:: WORK TASK ::
Of the records that follow, copy only the lines from the line containing "# From PBEsol" to the line containing "The cell holds", both included, exactly as written.

:: DATASET CONTENT ::
★ ★ ★ ★

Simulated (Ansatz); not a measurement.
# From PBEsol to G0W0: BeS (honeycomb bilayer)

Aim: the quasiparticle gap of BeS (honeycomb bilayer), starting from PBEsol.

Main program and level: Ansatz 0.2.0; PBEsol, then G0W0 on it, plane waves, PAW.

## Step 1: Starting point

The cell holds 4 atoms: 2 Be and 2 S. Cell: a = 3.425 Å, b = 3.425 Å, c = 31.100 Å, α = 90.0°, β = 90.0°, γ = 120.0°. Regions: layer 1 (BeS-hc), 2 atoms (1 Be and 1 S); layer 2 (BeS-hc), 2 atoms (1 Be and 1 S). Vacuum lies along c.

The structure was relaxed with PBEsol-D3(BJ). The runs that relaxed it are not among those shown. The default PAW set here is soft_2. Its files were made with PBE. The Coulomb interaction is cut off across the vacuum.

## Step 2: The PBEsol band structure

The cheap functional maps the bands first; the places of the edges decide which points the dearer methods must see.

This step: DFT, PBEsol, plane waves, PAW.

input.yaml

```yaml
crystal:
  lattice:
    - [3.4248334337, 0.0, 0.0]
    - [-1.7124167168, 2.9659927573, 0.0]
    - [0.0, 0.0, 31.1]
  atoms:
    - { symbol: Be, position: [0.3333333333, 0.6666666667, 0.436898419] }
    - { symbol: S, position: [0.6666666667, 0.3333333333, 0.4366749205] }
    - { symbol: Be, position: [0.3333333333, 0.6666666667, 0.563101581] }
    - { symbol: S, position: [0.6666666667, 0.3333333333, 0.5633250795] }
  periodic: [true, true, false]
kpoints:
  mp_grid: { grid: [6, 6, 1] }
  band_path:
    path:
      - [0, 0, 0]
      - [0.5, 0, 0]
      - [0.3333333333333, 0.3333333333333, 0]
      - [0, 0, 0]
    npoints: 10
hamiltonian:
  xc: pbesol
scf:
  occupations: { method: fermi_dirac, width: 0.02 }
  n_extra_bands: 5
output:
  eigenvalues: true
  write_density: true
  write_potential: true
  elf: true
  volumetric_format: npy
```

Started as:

★ ★ ★ ★

:: WORKED SOLUTION ::
# From PBEsol to G0W0: BeS (honeycomb bilayer)

Aim: the quasiparticle gap of BeS (honeycomb bilayer), starting from PBEsol.

Main program and level: Ansatz 0.2.0; PBEsol, then G0W0 on it, plane waves, PAW.

## Step 1: Starting point

The cell holds 4 atoms: 2 Be and 2 S. Cell: a = 3.425 Å, b = 3.425 Å, c = 31.100 Å, α = 90.0°, β = 90.0°, γ = 120.0°. Regions: layer 1 (BeS-hc), 2 atoms (1 Be and 1 S); layer 2 (BeS-hc), 2 atoms (1 Be and 1 S). Vacuum lies along c.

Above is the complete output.